═════ INFORMATION SHOWN ═════
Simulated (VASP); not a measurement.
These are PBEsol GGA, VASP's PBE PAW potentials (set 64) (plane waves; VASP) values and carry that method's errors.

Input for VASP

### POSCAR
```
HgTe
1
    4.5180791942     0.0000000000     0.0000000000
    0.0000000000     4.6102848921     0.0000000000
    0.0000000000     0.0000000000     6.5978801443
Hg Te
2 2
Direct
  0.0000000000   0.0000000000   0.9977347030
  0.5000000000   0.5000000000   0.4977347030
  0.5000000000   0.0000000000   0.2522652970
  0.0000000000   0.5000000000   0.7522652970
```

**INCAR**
═════

▸ **WORK ITEM**: I need all of the records above retyped exactly, please.

▸ **EXERCISE OUTPUT**:
Simulated (VASP); not a measurement.
These are PBEsol GGA, VASP's PBE PAW potentials (set 64) (plane waves; VASP) values and carry that method's errors.

Input for VASP

### POSCAR
```
HgTe
1
    4.5180791942     0.0000000000     0.0000000000
    0.0000000000     4.6102848921     0.0000000000
    0.0000000000     0.0000000000     6.5978801443
Hg Te
2 2
Direct
  0.0000000000   0.0000000000   0.9977347030
  0.5000000000   0.5000000000   0.4977347030
  0.5000000000   0.0000000000   0.2522652970
  0.0000000000   0.5000000000   0.7522652970
```

**INCAR**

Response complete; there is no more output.